**ASSIGNMENT**. Stopping right after the line with "Task: Which is", please reproduce the material below exactly from its first line.

• • • • • • •
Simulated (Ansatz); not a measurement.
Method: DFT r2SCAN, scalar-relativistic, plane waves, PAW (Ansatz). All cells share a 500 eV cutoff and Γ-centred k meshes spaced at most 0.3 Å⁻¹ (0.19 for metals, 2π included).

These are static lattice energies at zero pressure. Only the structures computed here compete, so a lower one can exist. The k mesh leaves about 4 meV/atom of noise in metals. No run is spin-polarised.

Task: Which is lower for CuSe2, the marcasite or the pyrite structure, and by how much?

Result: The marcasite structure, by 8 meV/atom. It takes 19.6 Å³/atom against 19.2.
• • • • • • •

**WRITTEN ANSWER**.
Simulated (Ansatz); not a measurement.
Method: DFT r2SCAN, scalar-relativistic, plane waves, PAW (Ansatz). All cells share a 500 eV cutoff and Γ-centred k meshes spaced at most 0.3 Å⁻¹ (0.19 for metals, 2π included).

These are static lattice energies at zero pressure. Only the structures computed here compete, so a lower one can exist. The k mesh leaves about 4 meV/atom of noise in metals. No run is spin-polarised.

Task: Which is lower for CuSe2, the marcasite or the pyrite structure, and by how much?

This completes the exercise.